■ Work request ■
Transcribe each line of the material exactly as it stands.

+===+

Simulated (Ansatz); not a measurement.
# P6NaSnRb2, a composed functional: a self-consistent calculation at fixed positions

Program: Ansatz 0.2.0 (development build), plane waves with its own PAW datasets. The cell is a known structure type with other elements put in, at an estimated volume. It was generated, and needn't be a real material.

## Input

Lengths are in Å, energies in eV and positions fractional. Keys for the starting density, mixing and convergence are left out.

+===+

■ Response box ■
Simulated (Ansatz); not a measurement.
# P6NaSnRb2, a composed functional: a self-consistent calculation at fixed positions

Program: Ansatz 0.2.0 (development build), plane waves with its own PAW datasets. The cell is a known structure type with other elements put in, at an estimated volume. It was generated, and needn't be a real material.

## Input

Lengths are in Å, energies in eV and positions fractional. Keys for the starting density, mixing and convergence are left out.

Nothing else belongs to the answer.